◆ Recorded information ◆
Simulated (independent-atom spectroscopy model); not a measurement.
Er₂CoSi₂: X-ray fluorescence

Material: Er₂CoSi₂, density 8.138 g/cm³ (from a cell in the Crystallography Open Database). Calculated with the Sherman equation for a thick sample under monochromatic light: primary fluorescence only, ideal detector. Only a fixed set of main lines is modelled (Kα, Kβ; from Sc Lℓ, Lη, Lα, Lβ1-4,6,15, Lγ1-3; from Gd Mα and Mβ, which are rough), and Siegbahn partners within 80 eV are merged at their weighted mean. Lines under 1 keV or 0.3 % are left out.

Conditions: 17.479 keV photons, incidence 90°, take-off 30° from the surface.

◆ Brief ◆
Down to the final line, write out all of the material exactly.

◆ Exercise solution ◆
Simulated (independent-atom spectroscopy model); not a measurement.
Er₂CoSi₂: X-ray fluorescence

Material: Er₂CoSi₂, density 8.138 g/cm³ (from a cell in the Crystallography Open Database). Calculated with the Sherman equation for a thick sample under monochromatic light: primary fluorescence only, ideal detector. Only a fixed set of main lines is modelled (Kα, Kβ; from Sc Lℓ, Lη, Lα, Lβ1-4,6,15, Lγ1-3; from Gd Mα and Mβ, which are rough), and Siegbahn partners within 80 eV are merged at their weighted mean. Lines under 1 keV or 0.3 % are left out.

Conditions: 17.479 keV photons, incidence 90°, take-off 30° from the surface.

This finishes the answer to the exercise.